ACTION ITEM: Nothing but the lines from the top of the following entries through the line with "volume: 14.12 Å³/atom" should be printed, exactly as they are.

┌──

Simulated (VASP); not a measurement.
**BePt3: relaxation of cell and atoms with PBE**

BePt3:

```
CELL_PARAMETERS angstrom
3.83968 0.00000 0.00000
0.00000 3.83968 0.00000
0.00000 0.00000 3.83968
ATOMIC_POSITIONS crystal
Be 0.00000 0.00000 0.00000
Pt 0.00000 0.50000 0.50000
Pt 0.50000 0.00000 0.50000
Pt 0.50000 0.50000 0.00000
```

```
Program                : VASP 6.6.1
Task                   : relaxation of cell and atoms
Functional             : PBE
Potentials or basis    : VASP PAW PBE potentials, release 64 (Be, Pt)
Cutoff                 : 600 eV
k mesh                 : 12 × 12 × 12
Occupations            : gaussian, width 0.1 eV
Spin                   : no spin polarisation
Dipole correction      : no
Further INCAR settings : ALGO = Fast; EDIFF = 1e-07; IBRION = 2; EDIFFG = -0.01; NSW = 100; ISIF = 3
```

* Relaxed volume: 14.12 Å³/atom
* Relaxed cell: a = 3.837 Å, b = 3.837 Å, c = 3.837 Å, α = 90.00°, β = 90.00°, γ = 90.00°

└──

EXERCISE RESPONSE:
Simulated (VASP); not a measurement.
**BePt3: relaxation of cell and atoms with PBE**

BePt3:

```
CELL_PARAMETERS angstrom
3.83968 0.00000 0.00000
0.00000 3.83968 0.00000
0.00000 0.00000 3.83968
ATOMIC_POSITIONS crystal
Be 0.00000 0.00000 0.00000
Pt 0.00000 0.50000 0.50000
Pt 0.50000 0.00000 0.50000
Pt 0.50000 0.50000 0.00000
```

```
Program                : VASP 6.6.1
Task                   : relaxation of cell and atoms
Functional             : PBE
Potentials or basis    : VASP PAW PBE potentials, release 64 (Be, Pt)
Cutoff                 : 600 eV
k mesh                 : 12 × 12 × 12
Occupations            : gaussian, width 0.1 eV
Spin                   : no spin polarisation
Dipole correction      : no
Further INCAR settings : ALGO = Fast; EDIFF = 1e-07; IBRION = 2; EDIFFG = -0.01; NSW = 100; ISIF = 3
```

* Relaxed volume: 14.12 Å³/atom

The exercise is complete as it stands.